§ Activity
Nothing after the line containing "Quantum ESPRESSO 7.5;" belongs in the answer; write out exactly every line from the start of the material up to it, including it.

§ Data section
BEGIN
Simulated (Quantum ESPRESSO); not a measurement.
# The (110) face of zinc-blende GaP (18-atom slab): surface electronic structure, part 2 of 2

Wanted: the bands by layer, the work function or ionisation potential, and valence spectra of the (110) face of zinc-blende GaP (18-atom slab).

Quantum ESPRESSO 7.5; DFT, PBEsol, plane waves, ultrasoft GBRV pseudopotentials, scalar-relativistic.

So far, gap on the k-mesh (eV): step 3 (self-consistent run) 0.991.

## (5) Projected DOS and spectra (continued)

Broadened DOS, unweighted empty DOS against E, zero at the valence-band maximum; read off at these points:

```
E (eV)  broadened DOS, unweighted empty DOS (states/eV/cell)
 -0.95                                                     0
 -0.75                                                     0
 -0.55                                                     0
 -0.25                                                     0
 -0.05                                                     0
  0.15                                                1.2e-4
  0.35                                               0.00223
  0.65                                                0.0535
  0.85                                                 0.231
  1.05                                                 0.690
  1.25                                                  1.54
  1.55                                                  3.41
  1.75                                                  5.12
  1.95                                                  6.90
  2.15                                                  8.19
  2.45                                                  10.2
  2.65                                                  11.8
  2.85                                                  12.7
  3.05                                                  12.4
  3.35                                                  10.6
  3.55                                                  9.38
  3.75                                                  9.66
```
END

§ Written answer
Simulated (Quantum ESPRESSO); not a measurement.
# The (110) face of zinc-blende GaP (18-atom slab): surface electronic structure, part 2 of 2

Wanted: the bands by layer, the work function or ionisation potential, and valence spectra of the (110) face of zinc-blende GaP (18-atom slab).

Quantum ESPRESSO 7.5; DFT, PBEsol, plane waves, ultrasoft GBRV pseudopotentials, scalar-relativistic.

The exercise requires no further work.